▶ **EXTRACTED ENTRIES**
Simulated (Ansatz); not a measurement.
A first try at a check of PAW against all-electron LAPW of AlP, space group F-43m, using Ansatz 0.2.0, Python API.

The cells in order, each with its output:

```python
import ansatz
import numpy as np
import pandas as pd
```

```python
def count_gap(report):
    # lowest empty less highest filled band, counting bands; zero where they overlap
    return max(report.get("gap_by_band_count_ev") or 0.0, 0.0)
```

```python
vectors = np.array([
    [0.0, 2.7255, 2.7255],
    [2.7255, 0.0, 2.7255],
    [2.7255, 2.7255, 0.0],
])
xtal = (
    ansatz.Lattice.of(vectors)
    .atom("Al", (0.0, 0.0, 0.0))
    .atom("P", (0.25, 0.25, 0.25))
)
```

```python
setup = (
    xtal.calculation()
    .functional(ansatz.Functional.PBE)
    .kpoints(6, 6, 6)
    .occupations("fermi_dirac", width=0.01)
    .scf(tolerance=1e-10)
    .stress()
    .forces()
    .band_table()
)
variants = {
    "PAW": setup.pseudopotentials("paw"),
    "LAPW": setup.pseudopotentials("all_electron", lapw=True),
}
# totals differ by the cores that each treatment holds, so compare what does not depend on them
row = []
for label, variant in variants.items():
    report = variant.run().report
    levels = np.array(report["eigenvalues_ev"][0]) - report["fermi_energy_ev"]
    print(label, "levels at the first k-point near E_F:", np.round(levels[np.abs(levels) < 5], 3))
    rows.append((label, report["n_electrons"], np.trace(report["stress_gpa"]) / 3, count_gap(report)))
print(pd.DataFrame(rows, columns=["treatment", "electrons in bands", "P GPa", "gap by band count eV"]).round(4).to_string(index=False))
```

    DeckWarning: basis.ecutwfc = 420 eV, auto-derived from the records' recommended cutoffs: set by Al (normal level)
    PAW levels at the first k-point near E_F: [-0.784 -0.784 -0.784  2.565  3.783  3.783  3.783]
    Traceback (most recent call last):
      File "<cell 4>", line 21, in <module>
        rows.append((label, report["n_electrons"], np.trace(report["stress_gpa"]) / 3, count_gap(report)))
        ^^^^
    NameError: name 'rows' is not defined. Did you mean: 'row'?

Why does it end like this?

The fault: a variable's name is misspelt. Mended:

▶ **REQUIRED ACTION**
Return nothing but the lines from the top of the records above through the line that has "Why does it end like this?". Keep each one exact.

▶ **EXERCISE RESPONSE**
Simulated (Ansatz); not a measurement.
A first try at a check of PAW against all-electron LAPW of AlP, space group F-43m, using Ansatz 0.2.0, Python API.

The cells in order, each with its output:

```python
import ansatz
import numpy as np
import pandas as pd
```

```python
def count_gap(report):
    # lowest empty less highest filled band, counting bands; zero where they overlap
    return max(report.get("gap_by_band_count_ev") or 0.0, 0.0)
```

```python
vectors = np.array([
    [0.0, 2.7255, 2.7255],
    [2.7255, 0.0, 2.7255],
    [2.7255, 2.7255, 0.0],
])
xtal = (
    ansatz.Lattice.of(vectors)
    .atom("Al", (0.0, 0.0, 0.0))
    .atom("P", (0.25, 0.25, 0.25))
)
```

```python
setup = (
    xtal.calculation()
    .functional(ansatz.Functional.PBE)
    .kpoints(6, 6, 6)
    .occupations("fermi_dirac", width=0.01)
    .scf(tolerance=1e-10)
    .stress()
    .forces()
    .band_table()
)
variants = {
    "PAW": setup.pseudopotentials("paw"),
    "LAPW": setup.pseudopotentials("all_electron", lapw=True),
}
# totals differ by the cores that each treatment holds, so compare what does not depend on them
row = []
for label, variant in variants.items():
    report = variant.run().report
    levels = np.array(report["eigenvalues_ev"][0]) - report["fermi_energy_ev"]
    print(label, "levels at the first k-point near E_F:", np.round(levels[np.abs(levels) < 5], 3))
    rows.append((label, report["n_electrons"], np.trace(report["stress_gpa"]) / 3, count_gap(report)))
print(pd.DataFrame(rows, columns=["treatment", "electrons in bands", "P GPa", "gap by band count eV"]).round(4).to_string(index=False))
```

    DeckWarning: basis.ecutwfc = 420 eV, auto-derived from the records' recommended cutoffs: set by Al (normal level)
    PAW levels at the first k-point near E_F: [-0.784 -0.784 -0.784  2.565  3.783  3.783  3.783]
    Traceback (most recent call last):
      File "<cell 4>", line 21, in <module>
        rows.append((label, report["n_electrons"], np.trace(report["stress_gpa"]) / 3, count_gap(report)))
        ^^^^
    NameError: name 'rows' is not defined. Did you mean: 'row'?

Why does it end like this?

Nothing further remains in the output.